......

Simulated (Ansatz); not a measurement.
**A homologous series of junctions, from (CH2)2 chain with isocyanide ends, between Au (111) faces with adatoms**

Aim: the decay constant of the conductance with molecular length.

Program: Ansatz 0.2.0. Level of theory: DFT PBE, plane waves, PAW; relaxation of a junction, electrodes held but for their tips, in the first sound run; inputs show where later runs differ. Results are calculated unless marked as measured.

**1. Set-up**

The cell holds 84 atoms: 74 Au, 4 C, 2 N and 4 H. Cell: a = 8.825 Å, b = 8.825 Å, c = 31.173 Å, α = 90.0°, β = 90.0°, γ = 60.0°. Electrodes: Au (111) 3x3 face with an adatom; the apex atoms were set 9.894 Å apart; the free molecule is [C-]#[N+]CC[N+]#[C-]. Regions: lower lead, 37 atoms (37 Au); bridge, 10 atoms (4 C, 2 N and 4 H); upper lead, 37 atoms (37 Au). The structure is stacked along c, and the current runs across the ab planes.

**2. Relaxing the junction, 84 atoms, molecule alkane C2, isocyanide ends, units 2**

......

BRIEF = Starting with the first line of the listing above and ending with the line that holds "Aim: the decay", return those lines exactly as written, both included.

TASK SOLUTION =
Simulated (Ansatz); not a measurement.
**A homologous series of junctions, from (CH2)2 chain with isocyanide ends, between Au (111) faces with adatoms**

Aim: the decay constant of the conductance with molecular length.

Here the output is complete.